Copy the data exactly from the line that contains "Wanted: filled- and" through the line that contains "The structure is", keeping both end lines and leaving out everything else.

[Information given — start]
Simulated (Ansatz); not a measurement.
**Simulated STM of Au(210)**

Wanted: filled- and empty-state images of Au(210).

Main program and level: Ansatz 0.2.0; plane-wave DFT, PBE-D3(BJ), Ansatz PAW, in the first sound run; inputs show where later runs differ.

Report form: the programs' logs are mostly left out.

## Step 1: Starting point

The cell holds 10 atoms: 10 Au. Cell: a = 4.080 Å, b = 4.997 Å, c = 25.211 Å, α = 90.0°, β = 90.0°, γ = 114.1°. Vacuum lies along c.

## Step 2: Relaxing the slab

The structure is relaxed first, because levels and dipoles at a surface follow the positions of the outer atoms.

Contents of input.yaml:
[Information given — finish]

▸ Problem solution
Wanted: filled- and empty-state images of Au(210).

Main program and level: Ansatz 0.2.0; plane-wave DFT, PBE-D3(BJ), Ansatz PAW, in the first sound run; inputs show where later runs differ.

Report form: the programs' logs are mostly left out.

## Step 1: Starting point

The cell holds 10 atoms: 10 Au. Cell: a = 4.080 Å, b = 4.997 Å, c = 25.211 Å, α = 90.0°, β = 90.0°, γ = 114.1°. Vacuum lies along c.

## Step 2: Relaxing the slab

The structure is relaxed first, because levels and dipoles at a surface follow the positions of the outer atoms.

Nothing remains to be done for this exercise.